## Action item
Extract from the entries below, exactly as given, only the lines from the line containing "# NaWO3 (Pm-3m) in VASP: notebook" to the line containing "### 1 The cell of the first run", both lines included.

=== Material provided ===
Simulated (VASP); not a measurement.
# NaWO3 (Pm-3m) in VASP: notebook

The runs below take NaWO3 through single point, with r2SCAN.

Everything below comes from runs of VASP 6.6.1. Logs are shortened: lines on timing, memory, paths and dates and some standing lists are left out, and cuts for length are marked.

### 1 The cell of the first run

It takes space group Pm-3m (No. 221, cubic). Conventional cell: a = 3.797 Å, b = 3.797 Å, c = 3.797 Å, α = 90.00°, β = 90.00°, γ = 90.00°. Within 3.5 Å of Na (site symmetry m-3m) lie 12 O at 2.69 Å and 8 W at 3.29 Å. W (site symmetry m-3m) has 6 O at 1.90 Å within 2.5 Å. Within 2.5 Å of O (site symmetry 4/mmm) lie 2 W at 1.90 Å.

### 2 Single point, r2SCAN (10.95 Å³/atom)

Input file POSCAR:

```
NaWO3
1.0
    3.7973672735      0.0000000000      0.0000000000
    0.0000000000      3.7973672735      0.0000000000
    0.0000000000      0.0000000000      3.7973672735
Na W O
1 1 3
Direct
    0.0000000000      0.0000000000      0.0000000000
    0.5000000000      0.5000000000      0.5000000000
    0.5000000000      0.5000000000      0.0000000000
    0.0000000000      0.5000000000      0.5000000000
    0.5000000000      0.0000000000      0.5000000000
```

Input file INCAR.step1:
===

## Exercise answer
# NaWO3 (Pm-3m) in VASP: notebook

The runs below take NaWO3 through single point, with r2SCAN.

Everything below comes from runs of VASP 6.6.1. Logs are shortened: lines on timing, memory, paths and dates and some standing lists are left out, and cuts for length are marked.

### 1 The cell of the first run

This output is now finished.